▸ **ACTION ITEM**
Beginning with the first line of the data below, set down each line exactly through the line that contains "[Logs are printed".

◆ ◆ ◆ ◆ ◆

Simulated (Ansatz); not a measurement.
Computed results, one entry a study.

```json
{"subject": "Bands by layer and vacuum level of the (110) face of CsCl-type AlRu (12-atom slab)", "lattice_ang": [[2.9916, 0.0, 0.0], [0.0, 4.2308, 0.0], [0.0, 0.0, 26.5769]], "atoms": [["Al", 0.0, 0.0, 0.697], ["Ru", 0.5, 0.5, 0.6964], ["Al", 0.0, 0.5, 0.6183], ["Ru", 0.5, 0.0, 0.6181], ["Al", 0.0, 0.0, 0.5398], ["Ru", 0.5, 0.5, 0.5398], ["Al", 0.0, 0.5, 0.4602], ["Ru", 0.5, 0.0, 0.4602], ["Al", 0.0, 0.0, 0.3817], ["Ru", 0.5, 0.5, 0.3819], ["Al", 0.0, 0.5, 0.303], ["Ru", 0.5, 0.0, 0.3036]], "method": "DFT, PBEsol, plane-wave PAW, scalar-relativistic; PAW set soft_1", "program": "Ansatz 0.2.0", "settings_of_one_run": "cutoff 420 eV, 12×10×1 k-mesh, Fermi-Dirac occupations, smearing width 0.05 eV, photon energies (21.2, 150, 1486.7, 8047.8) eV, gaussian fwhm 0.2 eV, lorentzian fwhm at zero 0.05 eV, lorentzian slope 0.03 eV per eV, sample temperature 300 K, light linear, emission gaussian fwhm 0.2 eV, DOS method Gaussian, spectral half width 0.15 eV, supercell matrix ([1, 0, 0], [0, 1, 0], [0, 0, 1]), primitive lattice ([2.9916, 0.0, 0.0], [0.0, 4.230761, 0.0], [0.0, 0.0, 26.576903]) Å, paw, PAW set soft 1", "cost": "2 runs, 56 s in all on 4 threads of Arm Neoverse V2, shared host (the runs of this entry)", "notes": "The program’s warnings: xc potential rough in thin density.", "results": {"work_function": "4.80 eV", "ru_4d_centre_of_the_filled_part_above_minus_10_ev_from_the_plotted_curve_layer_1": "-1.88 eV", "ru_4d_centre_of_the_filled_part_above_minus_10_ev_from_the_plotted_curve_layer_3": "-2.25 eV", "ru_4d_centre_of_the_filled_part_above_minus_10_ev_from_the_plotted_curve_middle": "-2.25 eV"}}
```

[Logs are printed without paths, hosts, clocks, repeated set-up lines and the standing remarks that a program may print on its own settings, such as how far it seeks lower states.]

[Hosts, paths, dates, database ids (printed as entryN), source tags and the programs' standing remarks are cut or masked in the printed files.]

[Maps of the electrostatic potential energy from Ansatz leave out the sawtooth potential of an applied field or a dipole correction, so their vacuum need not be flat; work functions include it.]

◆ ◆ ◆ ◆ ◆

▸ **WRITTEN REPLY**
Simulated (Ansatz); not a measurement.
Computed results, one entry a study.

```json
{"subject": "Bands by layer and vacuum level of the (110) face of CsCl-type AlRu (12-atom slab)", "lattice_ang": [[2.9916, 0.0, 0.0], [0.0, 4.2308, 0.0], [0.0, 0.0, 26.5769]], "atoms": [["Al", 0.0, 0.0, 0.697], ["Ru", 0.5, 0.5, 0.6964], ["Al", 0.0, 0.5, 0.6183], ["Ru", 0.5, 0.0, 0.6181], ["Al", 0.0, 0.0, 0.5398], ["Ru", 0.5, 0.5, 0.5398], ["Al", 0.0, 0.5, 0.4602], ["Ru", 0.5, 0.0, 0.4602], ["Al", 0.0, 0.0, 0.3817], ["Ru", 0.5, 0.5, 0.3819], ["Al", 0.0, 0.5, 0.303], ["Ru", 0.5, 0.0, 0.3036]], "method": "DFT, PBEsol, plane-wave PAW, scalar-relativistic; PAW set soft_1", "program": "Ansatz 0.2.0", "settings_of_one_run": "cutoff 420 eV, 12×10×1 k-mesh, Fermi-Dirac occupations, smearing width 0.05 eV, photon energies (21.2, 150, 1486.7, 8047.8) eV, gaussian fwhm 0.2 eV, lorentzian fwhm at zero 0.05 eV, lorentzian slope 0.03 eV per eV, sample temperature 300 K, light linear, emission gaussian fwhm 0.2 eV, DOS method Gaussian, spectral half width 0.15 eV, supercell matrix ([1, 0, 0], [0, 1, 0], [0, 0, 1]), primitive lattice ([2.9916, 0.0, 0.0], [0.0, 4.230761, 0.0], [0.0, 0.0, 26.576903]) Å, paw, PAW set soft 1", "cost": "2 runs, 56 s in all on 4 threads of Arm Neoverse V2, shared host (the runs of this entry)", "notes": "The program’s warnings: xc potential rough in thin density.", "results": {"work_function": "4.80 eV", "ru_4d_centre_of_the_filled_part_above_minus_10_ev_from_the_plotted_curve_layer_1": "-1.88 eV", "ru_4d_centre_of_the_filled_part_above_minus_10_ev_from_the_plotted_curve_layer_3": "-2.25 eV", "ru_4d_centre_of_the_filled_part_above_minus_10_ev_from_the_plotted_curve_middle": "-2.25 eV"}}
```

[Logs are printed without paths, hosts, clocks, repeated set-up lines and the standing remarks that a program may print on its own settings, such as how far it seeks lower states.]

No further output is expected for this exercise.